---- DATA EXTRACT

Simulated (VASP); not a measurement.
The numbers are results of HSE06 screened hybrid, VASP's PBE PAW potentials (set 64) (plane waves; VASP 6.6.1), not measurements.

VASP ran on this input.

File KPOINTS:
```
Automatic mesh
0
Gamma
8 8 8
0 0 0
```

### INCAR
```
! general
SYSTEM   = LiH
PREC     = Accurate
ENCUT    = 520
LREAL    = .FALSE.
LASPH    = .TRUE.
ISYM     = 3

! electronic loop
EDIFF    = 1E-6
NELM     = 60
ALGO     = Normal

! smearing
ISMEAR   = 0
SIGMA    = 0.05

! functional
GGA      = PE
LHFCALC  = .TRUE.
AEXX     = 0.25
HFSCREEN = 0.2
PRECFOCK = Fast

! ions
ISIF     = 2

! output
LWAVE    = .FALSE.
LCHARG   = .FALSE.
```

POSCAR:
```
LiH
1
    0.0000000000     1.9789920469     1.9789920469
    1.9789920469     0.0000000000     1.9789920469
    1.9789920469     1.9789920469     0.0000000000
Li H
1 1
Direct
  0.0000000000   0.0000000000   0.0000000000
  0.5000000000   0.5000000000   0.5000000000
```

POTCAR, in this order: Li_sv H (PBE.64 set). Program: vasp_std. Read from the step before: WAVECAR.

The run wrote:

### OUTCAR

--------

• **WORK INSTRUCTION**
Nothing in the entries should be skipped. Output them all exactly.

• **TASK RESULT**
Simulated (VASP); not a measurement.
The numbers are results of HSE06 screened hybrid, VASP's PBE PAW potentials (set 64) (plane waves; VASP 6.6.1), not measurements.

VASP ran on this input.

File KPOINTS:
```
Automatic mesh
0
Gamma
8 8 8
0 0 0
```

### INCAR
```
! general
SYSTEM   = LiH
PREC     = Accurate
ENCUT    = 520
LREAL    = .FALSE.
LASPH    = .TRUE.
ISYM     = 3

! electronic loop
EDIFF    = 1E-6
NELM     = 60
ALGO     = Normal

! smearing
ISMEAR   = 0
SIGMA    = 0.05

! functional
GGA      = PE
LHFCALC  = .TRUE.
AEXX     = 0.25
HFSCREEN = 0.2
PRECFOCK = Fast

! ions
ISIF     = 2

! output
LWAVE    = .FALSE.
LCHARG   = .FALSE.
```

POSCAR:
```
LiH
1
    0.0000000000     1.9789920469     1.9789920469
    1.9789920469     0.0000000000     1.9789920469
    1.9789920469     1.9789920469     0.0000000000
Li H
1 1
Direct
  0.0000000000   0.0000000000   0.0000000000
  0.5000000000   0.5000000000   0.5000000000
```

POTCAR, in this order: Li_sv H (PBE.64 set). Program: vasp_std. Read from the step before: WAVECAR.

The run wrote:

### OUTCAR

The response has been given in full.